Work instruction: Retype the material, please. Every line must match.

Excerpted data:
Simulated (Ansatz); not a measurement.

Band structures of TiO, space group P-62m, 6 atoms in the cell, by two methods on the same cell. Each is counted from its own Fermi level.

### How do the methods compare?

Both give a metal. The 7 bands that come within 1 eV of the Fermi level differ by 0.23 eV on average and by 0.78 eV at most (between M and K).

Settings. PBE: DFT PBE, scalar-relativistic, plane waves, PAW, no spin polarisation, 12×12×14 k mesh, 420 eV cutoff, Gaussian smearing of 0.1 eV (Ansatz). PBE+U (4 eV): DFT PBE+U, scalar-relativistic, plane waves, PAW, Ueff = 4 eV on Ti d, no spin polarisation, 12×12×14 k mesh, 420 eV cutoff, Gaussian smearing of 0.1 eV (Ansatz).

Task result:
Simulated (Ansatz); not a measurement.

Band structures of TiO, space group P-62m, 6 atoms in the cell, by two methods on the same cell. Each is counted from its own Fermi level.

### How do the methods compare?

Both give a metal. The 7 bands that come within 1 eV of the Fermi level differ by 0.23 eV on average and by 0.78 eV at most (between M and K).

Settings. PBE: DFT PBE, scalar-relativistic, plane waves, PAW, no spin polarisation, 12×12×14 k mesh, 420 eV cutoff, Gaussian smearing of 0.1 eV (Ansatz). PBE+U (4 eV): DFT PBE+U, scalar-relativistic, plane waves, PAW, Ueff = 4 eV on Ti d, no spin polarisation, 12×12×14 k mesh, 420 eV cutoff, Gaussian smearing of 0.1 eV (Ansatz).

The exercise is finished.